◇ ◇ ◇ ◇
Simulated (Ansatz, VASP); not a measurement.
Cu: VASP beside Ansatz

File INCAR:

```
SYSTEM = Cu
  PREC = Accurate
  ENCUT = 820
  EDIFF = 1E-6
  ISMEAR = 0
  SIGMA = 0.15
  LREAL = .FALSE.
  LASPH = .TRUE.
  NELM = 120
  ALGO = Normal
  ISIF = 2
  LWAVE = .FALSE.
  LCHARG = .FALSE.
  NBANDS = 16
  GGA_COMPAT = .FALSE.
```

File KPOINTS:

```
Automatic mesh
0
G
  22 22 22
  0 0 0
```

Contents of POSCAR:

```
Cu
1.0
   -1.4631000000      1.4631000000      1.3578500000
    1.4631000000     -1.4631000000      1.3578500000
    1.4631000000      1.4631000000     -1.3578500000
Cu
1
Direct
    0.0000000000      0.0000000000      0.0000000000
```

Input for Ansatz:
◇ ◇ ◇ ◇

Brief: Every entry above must be reproduced word for word.

Written response:
Simulated (Ansatz, VASP); not a measurement.
Cu: VASP beside Ansatz

File INCAR:

```
SYSTEM = Cu
  PREC = Accurate
  ENCUT = 820
  EDIFF = 1E-6
  ISMEAR = 0
  SIGMA = 0.15
  LREAL = .FALSE.
  LASPH = .TRUE.
  NELM = 120
  ALGO = Normal
  ISIF = 2
  LWAVE = .FALSE.
  LCHARG = .FALSE.
  NBANDS = 16
  GGA_COMPAT = .FALSE.
```

File KPOINTS:

```
Automatic mesh
0
G
  22 22 22
  0 0 0
```

Contents of POSCAR:

```
Cu
1.0
   -1.4631000000      1.4631000000      1.3578500000
    1.4631000000     -1.4631000000      1.3578500000
    1.4631000000      1.4631000000     -1.3578500000
Cu
1
Direct
    0.0000000000      0.0000000000      0.0000000000
```

Input for Ansatz:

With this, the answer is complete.